## [Requirement]
Print verbatim the opening line of the material and every subsequent line through the one containing "Q: Where does the relaxation end?".

## [Data to examine]
*** Block opens ***

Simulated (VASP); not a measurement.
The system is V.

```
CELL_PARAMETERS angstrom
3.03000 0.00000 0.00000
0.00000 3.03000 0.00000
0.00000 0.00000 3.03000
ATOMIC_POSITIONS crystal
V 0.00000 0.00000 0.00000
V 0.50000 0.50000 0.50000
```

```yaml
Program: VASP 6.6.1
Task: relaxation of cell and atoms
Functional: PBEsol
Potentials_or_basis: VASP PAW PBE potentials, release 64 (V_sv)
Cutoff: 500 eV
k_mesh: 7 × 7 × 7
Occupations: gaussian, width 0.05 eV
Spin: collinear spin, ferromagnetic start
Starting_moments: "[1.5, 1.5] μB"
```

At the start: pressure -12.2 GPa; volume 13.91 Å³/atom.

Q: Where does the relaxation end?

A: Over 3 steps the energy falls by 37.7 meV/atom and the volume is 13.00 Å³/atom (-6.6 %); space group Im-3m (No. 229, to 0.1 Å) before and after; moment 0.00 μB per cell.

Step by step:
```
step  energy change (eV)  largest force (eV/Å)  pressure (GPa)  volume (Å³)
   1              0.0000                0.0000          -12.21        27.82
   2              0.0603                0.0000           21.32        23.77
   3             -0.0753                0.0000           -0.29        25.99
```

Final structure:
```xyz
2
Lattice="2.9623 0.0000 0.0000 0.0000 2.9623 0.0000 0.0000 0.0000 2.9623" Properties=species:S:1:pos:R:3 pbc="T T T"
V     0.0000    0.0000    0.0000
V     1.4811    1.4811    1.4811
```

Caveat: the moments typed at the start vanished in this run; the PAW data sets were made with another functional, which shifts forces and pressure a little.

*** Block closes ***

## [Response box]
Simulated (VASP); not a measurement.
The system is V.

```
CELL_PARAMETERS angstrom
3.03000 0.00000 0.00000
0.00000 3.03000 0.00000
0.00000 0.00000 3.03000
ATOMIC_POSITIONS crystal
V 0.00000 0.00000 0.00000
V 0.50000 0.50000 0.50000
```

```yaml
Program: VASP 6.6.1
Task: relaxation of cell and atoms
Functional: PBEsol
Potentials_or_basis: VASP PAW PBE potentials, release 64 (V_sv)
Cutoff: 500 eV
k_mesh: 7 × 7 × 7
Occupations: gaussian, width 0.05 eV
Spin: collinear spin, ferromagnetic start
Starting_moments: "[1.5, 1.5] μB"
```

At the start: pressure -12.2 GPa; volume 13.91 Å³/atom.

Q: Where does the relaxation end?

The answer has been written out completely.